Exercise: Beginning at the top of the data below, write out every line exactly until you reach the line with "Dipole correction: no", and include that line.

── Data ──
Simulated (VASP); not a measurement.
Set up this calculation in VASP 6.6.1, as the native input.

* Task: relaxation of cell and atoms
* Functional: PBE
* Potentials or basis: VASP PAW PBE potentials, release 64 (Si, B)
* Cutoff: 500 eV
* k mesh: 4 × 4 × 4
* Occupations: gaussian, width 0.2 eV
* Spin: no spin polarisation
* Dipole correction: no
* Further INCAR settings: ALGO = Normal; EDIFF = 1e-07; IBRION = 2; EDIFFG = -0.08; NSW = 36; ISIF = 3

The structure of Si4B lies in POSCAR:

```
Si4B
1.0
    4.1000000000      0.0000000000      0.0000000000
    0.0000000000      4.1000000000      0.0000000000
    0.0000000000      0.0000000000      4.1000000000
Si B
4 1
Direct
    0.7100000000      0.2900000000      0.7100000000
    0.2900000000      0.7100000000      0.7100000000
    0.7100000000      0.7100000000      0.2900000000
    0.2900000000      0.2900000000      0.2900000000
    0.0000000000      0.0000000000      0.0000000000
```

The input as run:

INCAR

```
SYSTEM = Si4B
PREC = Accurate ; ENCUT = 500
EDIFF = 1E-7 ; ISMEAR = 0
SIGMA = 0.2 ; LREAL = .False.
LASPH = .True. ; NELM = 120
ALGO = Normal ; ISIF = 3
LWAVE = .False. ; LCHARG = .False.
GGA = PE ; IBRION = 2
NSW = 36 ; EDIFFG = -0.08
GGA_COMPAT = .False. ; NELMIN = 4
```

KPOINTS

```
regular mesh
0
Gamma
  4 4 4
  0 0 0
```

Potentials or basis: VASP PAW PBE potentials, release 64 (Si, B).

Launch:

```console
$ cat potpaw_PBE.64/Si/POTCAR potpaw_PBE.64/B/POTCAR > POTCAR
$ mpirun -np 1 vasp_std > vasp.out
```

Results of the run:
───

Exercise output:
Simulated (VASP); not a measurement.
Set up this calculation in VASP 6.6.1, as the native input.

* Task: relaxation of cell and atoms
* Functional: PBE
* Potentials or basis: VASP PAW PBE potentials, release 64 (Si, B)
* Cutoff: 500 eV
* k mesh: 4 × 4 × 4
* Occupations: gaussian, width 0.2 eV
* Spin: no spin polarisation
* Dipole correction: no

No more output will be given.